Return the full set of records, matching them character for character.

[Start of Attachment]

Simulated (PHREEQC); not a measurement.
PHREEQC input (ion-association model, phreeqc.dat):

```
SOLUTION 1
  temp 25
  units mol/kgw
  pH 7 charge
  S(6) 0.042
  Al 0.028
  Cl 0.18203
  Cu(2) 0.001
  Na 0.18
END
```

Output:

[End of Attachment]

EXERCISE OUTPUT:
Simulated (PHREEQC); not a measurement.
PHREEQC input (ion-association model, phreeqc.dat):

```
SOLUTION 1
  temp 25
  units mol/kgw
  pH 7 charge
  S(6) 0.042
  Al 0.028
  Cl 0.18203
  Cu(2) 0.001
  Na 0.18
END
```

Output:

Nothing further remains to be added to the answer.